• Exercise
Print out all the records, word for word.

• Data excerpts
□ □ □ □

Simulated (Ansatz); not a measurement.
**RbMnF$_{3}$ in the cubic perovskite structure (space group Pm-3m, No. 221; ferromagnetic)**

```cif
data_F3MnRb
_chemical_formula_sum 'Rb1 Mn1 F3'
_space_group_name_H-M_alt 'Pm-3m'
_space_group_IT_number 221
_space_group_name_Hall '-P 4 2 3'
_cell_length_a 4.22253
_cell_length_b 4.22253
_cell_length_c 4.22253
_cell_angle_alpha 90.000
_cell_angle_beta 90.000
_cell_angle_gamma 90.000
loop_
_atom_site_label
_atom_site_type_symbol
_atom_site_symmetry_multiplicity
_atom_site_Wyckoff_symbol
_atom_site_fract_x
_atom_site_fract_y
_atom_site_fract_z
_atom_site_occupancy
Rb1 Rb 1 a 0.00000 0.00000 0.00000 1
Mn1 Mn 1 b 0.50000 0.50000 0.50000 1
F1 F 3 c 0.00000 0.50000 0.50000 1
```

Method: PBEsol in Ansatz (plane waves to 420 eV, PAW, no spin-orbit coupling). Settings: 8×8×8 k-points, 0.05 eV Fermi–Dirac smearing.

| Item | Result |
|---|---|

□ □ □ □

• Task output
Simulated (Ansatz); not a measurement.
**RbMnF$_{3}$ in the cubic perovskite structure (space group Pm-3m, No. 221; ferromagnetic)**

```cif
data_F3MnRb
_chemical_formula_sum 'Rb1 Mn1 F3'
_space_group_name_H-M_alt 'Pm-3m'
_space_group_IT_number 221
_space_group_name_Hall '-P 4 2 3'
_cell_length_a 4.22253
_cell_length_b 4.22253
_cell_length_c 4.22253
_cell_angle_alpha 90.000
_cell_angle_beta 90.000
_cell_angle_gamma 90.000
loop_
_atom_site_label
_atom_site_type_symbol
_atom_site_symmetry_multiplicity
_atom_site_Wyckoff_symbol
_atom_site_fract_x
_atom_site_fract_y
_atom_site_fract_z
_atom_site_occupancy
Rb1 Rb 1 a 0.00000 0.00000 0.00000 1
Mn1 Mn 1 b 0.50000 0.50000 0.50000 1
F1 F 3 c 0.00000 0.50000 0.50000 1
```

Method: PBEsol in Ansatz (plane waves to 420 eV, PAW, no spin-orbit coupling). Settings: 8×8×8 k-points, 0.05 eV Fermi–Dirac smearing.

| Item | Result |
|---|---|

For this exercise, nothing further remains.